Data records.
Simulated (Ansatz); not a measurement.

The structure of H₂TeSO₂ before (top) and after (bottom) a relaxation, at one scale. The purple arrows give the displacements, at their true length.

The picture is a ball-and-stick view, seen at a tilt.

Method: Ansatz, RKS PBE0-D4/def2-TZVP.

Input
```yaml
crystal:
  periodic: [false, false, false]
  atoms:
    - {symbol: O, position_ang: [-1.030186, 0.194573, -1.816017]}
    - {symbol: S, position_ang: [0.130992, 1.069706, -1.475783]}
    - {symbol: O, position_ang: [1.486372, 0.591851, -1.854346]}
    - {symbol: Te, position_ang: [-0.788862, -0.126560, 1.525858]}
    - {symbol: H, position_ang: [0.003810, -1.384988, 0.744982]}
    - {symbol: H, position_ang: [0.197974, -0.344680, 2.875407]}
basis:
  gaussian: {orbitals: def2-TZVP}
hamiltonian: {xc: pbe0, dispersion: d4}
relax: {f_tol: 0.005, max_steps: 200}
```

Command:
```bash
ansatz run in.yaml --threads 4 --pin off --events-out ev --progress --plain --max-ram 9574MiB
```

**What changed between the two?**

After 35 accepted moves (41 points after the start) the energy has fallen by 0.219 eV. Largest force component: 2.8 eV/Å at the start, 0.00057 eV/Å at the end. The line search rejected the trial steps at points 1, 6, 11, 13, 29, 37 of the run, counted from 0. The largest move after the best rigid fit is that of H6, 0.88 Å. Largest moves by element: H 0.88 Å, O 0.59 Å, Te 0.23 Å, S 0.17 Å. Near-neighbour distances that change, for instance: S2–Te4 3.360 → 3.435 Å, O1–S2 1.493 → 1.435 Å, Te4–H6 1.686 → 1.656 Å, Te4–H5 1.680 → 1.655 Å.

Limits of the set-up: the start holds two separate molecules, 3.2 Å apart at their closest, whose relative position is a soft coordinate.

Assigned task.
Set down, unchanged, only those lines above that fall between the line with "The structure of" and the line with "After 35 accepted", the two end lines included.

Response area.
The structure of H₂TeSO₂ before (top) and after (bottom) a relaxation, at one scale. The purple arrows give the displacements, at their true length.

The picture is a ball-and-stick view, seen at a tilt.

Method: Ansatz, RKS PBE0-D4/def2-TZVP.

Input
```yaml
crystal:
  periodic: [false, false, false]
  atoms:
    - {symbol: O, position_ang: [-1.030186, 0.194573, -1.816017]}
    - {symbol: S, position_ang: [0.130992, 1.069706, -1.475783]}
    - {symbol: O, position_ang: [1.486372, 0.591851, -1.854346]}
    - {symbol: Te, position_ang: [-0.788862, -0.126560, 1.525858]}
    - {symbol: H, position_ang: [0.003810, -1.384988, 0.744982]}
    - {symbol: H, position_ang: [0.197974, -0.344680, 2.875407]}
basis:
  gaussian: {orbitals: def2-TZVP}
hamiltonian: {xc: pbe0, dispersion: d4}
relax: {f_tol: 0.005, max_steps: 200}
```

Command:
```bash
ansatz run in.yaml --threads 4 --pin off --events-out ev --progress --plain --max-ram 9574MiB
```

**What changed between the two?**

After 35 accepted moves (41 points after the start) the energy has fallen by 0.219 eV. Largest force component: 2.8 eV/Å at the start, 0.00057 eV/Å at the end. The line search rejected the trial steps at points 1, 6, 11, 13, 29, 37 of the run, counted from 0. The largest move after the best rigid fit is that of H6, 0.88 Å. Largest moves by element: H 0.88 Å, O 0.59 Å, Te 0.23 Å, S 0.17 Å. Near-neighbour distances that change, for instance: S2–Te4 3.360 → 3.435 Å, O1–S2 1.493 → 1.435 Å, Te4–H6 1.686 → 1.656 Å, Te4–H5 1.680 → 1.655 Å.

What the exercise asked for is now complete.